= Raw data =
★ ★ ★ ★

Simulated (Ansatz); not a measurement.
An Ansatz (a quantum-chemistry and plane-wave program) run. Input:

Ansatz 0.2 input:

★ ★ ★ ★

= Activity =
Write the records out precisely, omitting nothing.

= Exercise answer =
Simulated (Ansatz); not a measurement.
An Ansatz (a quantum-chemistry and plane-wave program) run. Input:

Ansatz 0.2 input:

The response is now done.